Down to the final line, print the records again exactly.

------------------------------------

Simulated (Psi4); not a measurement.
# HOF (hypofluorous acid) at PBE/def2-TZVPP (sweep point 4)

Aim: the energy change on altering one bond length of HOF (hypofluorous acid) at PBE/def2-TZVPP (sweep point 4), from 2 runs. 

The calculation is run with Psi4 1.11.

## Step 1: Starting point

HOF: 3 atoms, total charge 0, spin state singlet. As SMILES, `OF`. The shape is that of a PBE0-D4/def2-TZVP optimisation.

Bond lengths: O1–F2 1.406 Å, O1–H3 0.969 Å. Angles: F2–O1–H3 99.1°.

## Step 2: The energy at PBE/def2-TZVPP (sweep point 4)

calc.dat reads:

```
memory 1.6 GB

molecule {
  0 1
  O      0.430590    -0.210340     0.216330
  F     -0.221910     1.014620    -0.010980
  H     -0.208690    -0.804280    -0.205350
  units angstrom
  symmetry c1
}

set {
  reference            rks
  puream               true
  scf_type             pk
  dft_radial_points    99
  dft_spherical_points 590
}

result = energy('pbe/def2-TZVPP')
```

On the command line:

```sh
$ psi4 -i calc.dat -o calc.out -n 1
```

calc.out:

------------------------------------

> _Reply_
Simulated (Psi4); not a measurement.
# HOF (hypofluorous acid) at PBE/def2-TZVPP (sweep point 4)

Aim: the energy change on altering one bond length of HOF (hypofluorous acid) at PBE/def2-TZVPP (sweep point 4), from 2 runs. 

The calculation is run with Psi4 1.11.

## Step 1: Starting point

HOF: 3 atoms, total charge 0, spin state singlet. As SMILES, `OF`. The shape is that of a PBE0-D4/def2-TZVP optimisation.

Bond lengths: O1–F2 1.406 Å, O1–H3 0.969 Å. Angles: F2–O1–H3 99.1°.

## Step 2: The energy at PBE/def2-TZVPP (sweep point 4)

calc.dat reads:

```
memory 1.6 GB

molecule {
  0 1
  O      0.430590    -0.210340     0.216330
  F     -0.221910     1.014620    -0.010980
  H     -0.208690    -0.804280    -0.205350
  units angstrom
  symmetry c1
}

set {
  reference            rks
  puream               true
  scf_type             pk
  dft_radial_points    99
  dft_spherical_points 590
}

result = energy('pbe/def2-TZVPP')
```

On the command line:

```sh
$ psi4 -i calc.dat -o calc.out -n 1
```

calc.out:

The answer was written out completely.